_WORK ORDER_
Every line from the beginning of the records below up to the one holding "Ansatz is a plane-wave DFT program." should be quoted exactly; leave out the rest.

┌──

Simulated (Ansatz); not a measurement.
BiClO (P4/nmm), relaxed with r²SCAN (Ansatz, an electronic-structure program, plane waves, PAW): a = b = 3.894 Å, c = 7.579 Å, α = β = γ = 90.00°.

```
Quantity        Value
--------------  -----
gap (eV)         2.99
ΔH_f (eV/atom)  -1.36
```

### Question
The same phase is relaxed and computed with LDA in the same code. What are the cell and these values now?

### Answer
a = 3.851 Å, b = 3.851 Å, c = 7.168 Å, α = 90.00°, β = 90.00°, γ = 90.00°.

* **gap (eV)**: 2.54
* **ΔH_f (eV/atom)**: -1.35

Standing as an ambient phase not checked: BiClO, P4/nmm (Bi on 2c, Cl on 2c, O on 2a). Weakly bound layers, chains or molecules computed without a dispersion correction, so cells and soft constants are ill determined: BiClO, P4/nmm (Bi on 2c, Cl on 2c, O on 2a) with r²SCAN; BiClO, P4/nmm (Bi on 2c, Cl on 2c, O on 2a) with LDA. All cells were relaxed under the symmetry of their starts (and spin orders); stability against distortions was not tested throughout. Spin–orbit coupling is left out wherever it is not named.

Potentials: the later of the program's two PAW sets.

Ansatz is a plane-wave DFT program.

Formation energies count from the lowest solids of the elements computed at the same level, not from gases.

└──

_WRITTEN REPLY_
Simulated (Ansatz); not a measurement.
BiClO (P4/nmm), relaxed with r²SCAN (Ansatz, an electronic-structure program, plane waves, PAW): a = b = 3.894 Å, c = 7.579 Å, α = β = γ = 90.00°.

```
Quantity        Value
--------------  -----
gap (eV)         2.99
ΔH_f (eV/atom)  -1.36
```

### Question
The same phase is relaxed and computed with LDA in the same code. What are the cell and these values now?

### Answer
a = 3.851 Å, b = 3.851 Å, c = 7.168 Å, α = 90.00°, β = 90.00°, γ = 90.00°.

* **gap (eV)**: 2.54
* **ΔH_f (eV/atom)**: -1.35

Standing as an ambient phase not checked: BiClO, P4/nmm (Bi on 2c, Cl on 2c, O on 2a). Weakly bound layers, chains or molecules computed without a dispersion correction, so cells and soft constants are ill determined: BiClO, P4/nmm (Bi on 2c, Cl on 2c, O on 2a) with r²SCAN; BiClO, P4/nmm (Bi on 2c, Cl on 2c, O on 2a) with LDA. All cells were relaxed under the symmetry of their starts (and spin orders); stability against distortions was not tested throughout. Spin–orbit coupling is left out wherever it is not named.

Potentials: the later of the program's two PAW sets.

Ansatz is a plane-wave DFT program.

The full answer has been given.